Exactly the lines below from the one with "Potentials or basis: VASP" up to and including the one with "A: 0.4 GPa." make up the answer, with nothing else added.

===== MATERIAL PROVIDED

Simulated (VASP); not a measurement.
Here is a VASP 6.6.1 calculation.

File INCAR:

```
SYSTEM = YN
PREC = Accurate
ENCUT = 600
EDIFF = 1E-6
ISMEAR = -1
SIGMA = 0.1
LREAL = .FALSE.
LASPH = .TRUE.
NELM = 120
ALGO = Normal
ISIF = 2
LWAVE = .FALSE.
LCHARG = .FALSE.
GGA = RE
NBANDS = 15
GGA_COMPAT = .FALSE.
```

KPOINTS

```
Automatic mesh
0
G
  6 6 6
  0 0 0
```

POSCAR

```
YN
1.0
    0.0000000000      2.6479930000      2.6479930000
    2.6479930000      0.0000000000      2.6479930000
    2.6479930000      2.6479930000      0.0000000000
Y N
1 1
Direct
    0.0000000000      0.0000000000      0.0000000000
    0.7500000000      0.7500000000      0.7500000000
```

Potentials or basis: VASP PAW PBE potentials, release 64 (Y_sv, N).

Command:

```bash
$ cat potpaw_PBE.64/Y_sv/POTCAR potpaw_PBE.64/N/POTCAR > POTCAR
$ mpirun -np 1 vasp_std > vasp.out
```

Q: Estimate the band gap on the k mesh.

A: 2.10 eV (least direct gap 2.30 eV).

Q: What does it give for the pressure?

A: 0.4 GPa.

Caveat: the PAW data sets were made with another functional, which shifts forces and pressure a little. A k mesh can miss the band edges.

==========

** WORKED SOLUTION **
Potentials or basis: VASP PAW PBE potentials, release 64 (Y_sv, N).

Command:

```bash
$ cat potpaw_PBE.64/Y_sv/POTCAR potpaw_PBE.64/N/POTCAR > POTCAR
$ mpirun -np 1 vasp_std > vasp.out
```

Q: Estimate the band gap on the k mesh.

A: 2.10 eV (least direct gap 2.30 eV).

Q: What does it give for the pressure?

A: 0.4 GPa.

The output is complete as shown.